ACTION ITEM> Reproduce exactly the lines that run from the start of the records below to the line with "The species is", inclusive.

---+---
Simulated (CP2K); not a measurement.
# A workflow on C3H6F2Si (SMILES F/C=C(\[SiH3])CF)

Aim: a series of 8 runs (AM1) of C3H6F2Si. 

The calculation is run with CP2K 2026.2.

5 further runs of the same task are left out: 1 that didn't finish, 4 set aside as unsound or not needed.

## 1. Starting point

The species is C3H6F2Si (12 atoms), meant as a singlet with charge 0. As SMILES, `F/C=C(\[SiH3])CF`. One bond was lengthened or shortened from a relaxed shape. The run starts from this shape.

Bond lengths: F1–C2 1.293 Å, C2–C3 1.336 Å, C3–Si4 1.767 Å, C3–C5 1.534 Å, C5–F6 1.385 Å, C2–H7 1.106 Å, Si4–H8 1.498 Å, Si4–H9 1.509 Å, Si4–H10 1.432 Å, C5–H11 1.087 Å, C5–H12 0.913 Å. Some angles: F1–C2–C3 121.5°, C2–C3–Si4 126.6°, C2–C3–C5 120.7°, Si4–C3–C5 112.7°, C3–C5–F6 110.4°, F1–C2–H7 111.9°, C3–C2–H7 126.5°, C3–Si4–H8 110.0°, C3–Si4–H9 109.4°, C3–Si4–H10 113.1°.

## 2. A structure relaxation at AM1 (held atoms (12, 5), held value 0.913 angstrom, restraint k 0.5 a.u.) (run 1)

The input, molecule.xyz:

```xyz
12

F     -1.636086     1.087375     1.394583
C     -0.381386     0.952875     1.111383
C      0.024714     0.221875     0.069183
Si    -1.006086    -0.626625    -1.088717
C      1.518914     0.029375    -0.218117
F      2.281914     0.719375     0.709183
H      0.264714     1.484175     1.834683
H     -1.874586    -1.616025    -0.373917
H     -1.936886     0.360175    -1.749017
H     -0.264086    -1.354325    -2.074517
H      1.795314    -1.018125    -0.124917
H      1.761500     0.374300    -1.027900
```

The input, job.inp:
---+---

EXERCISE ANSWER>
Simulated (CP2K); not a measurement.
# A workflow on C3H6F2Si (SMILES F/C=C(\[SiH3])CF)

Aim: a series of 8 runs (AM1) of C3H6F2Si. 

The calculation is run with CP2K 2026.2.

5 further runs of the same task are left out: 1 that didn't finish, 4 set aside as unsound or not needed.

## 1. Starting point

The species is C3H6F2Si (12 atoms), meant as a singlet with charge 0. As SMILES, `F/C=C(\[SiH3])CF`. One bond was lengthened or shortened from a relaxed shape. The run starts from this shape.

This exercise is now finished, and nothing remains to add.